DATA PROVIDED:
■ ■ ■
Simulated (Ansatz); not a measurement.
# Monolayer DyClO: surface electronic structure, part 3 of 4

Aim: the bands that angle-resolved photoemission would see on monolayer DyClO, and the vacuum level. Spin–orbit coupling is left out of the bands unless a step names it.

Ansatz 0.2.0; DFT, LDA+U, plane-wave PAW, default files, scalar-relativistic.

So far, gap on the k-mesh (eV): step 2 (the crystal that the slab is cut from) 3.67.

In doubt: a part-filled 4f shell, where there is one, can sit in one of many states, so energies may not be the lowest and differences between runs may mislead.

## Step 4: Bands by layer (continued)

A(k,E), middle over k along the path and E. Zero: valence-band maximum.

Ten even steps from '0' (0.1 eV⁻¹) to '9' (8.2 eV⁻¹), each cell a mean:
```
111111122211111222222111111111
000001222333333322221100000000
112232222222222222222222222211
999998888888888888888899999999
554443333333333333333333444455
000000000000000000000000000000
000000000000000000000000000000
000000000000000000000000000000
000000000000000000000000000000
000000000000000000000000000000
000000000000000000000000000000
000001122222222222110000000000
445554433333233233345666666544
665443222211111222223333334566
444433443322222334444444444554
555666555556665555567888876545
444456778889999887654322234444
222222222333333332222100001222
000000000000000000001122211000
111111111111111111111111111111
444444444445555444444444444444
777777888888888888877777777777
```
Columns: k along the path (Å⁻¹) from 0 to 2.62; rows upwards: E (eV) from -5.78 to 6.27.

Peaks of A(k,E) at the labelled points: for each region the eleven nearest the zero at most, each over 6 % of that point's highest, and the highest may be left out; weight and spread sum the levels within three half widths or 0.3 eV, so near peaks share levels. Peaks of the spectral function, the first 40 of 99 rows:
■ ■ ■

ASSIGNED TASK:
Extract, please, the lines from the start of the entries above through the one with "Ansatz 0.2.0; DFT, LDA+U, plane-wave", both included, reproducing each exactly and adding nothing.

YOUR RESPONSE:
Simulated (Ansatz); not a measurement.
# Monolayer DyClO: surface electronic structure, part 3 of 4

Aim: the bands that angle-resolved photoemission would see on monolayer DyClO, and the vacuum level. Spin–orbit coupling is left out of the bands unless a step names it.

Ansatz 0.2.0; DFT, LDA+U, plane-wave PAW, default files, scalar-relativistic.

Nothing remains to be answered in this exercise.